| Work instruction |
Output nothing but the lines from the first line of the entries to the line with "The frame is the conventional cell.", inclusive, exactly as they read.

| Dataset content |
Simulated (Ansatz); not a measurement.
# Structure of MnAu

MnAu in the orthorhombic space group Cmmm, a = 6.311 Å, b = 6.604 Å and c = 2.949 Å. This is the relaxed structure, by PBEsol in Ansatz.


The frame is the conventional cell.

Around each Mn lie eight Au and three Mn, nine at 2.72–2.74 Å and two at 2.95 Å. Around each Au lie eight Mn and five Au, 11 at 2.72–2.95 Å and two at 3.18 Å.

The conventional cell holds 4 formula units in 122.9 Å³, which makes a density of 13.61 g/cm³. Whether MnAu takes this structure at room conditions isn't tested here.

| Task output |
Simulated (Ansatz); not a measurement.
# Structure of MnAu

MnAu in the orthorhombic space group Cmmm, a = 6.311 Å, b = 6.604 Å and c = 2.949 Å. This is the relaxed structure, by PBEsol in Ansatz.


The frame is the conventional cell.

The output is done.